# Brief:
Write out the data that follows. Keep every character unchanged.

# Extracted information:
Segment Open

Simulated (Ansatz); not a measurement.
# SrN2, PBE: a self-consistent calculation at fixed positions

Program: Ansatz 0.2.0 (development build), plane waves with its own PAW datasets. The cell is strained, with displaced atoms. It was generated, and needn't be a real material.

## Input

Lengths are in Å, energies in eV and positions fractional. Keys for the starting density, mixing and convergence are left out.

Segment Closed

# Answer space:
Simulated (Ansatz); not a measurement.
# SrN2, PBE: a self-consistent calculation at fixed positions

Program: Ansatz 0.2.0 (development build), plane waves with its own PAW datasets. The cell is strained, with displaced atoms. It was generated, and needn't be a real material.

## Input

Lengths are in Å, energies in eV and positions fractional. Keys for the starting density, mixing and convergence are left out.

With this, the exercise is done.